**Available data:**
- - - - -
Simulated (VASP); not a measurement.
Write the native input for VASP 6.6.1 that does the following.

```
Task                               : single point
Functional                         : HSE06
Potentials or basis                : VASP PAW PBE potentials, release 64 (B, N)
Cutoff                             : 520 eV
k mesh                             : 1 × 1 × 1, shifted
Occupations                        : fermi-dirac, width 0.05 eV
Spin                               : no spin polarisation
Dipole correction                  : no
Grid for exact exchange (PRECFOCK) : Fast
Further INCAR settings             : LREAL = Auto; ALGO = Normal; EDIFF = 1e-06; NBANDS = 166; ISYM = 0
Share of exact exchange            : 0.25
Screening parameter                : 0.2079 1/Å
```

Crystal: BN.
- - - - -

**Requirement:** Exact copy required. Repeat the material above in full.

**Solution:**
Simulated (VASP); not a measurement.
Write the native input for VASP 6.6.1 that does the following.

```
Task                               : single point
Functional                         : HSE06
Potentials or basis                : VASP PAW PBE potentials, release 64 (B, N)
Cutoff                             : 520 eV
k mesh                             : 1 × 1 × 1, shifted
Occupations                        : fermi-dirac, width 0.05 eV
Spin                               : no spin polarisation
Dipole correction                  : no
Grid for exact exchange (PRECFOCK) : Fast
Further INCAR settings             : LREAL = Auto; ALGO = Normal; EDIFF = 1e-06; NBANDS = 166; ISYM = 0
Share of exact exchange            : 0.25
Screening parameter                : 0.2079 1/Å
```

Crystal: BN.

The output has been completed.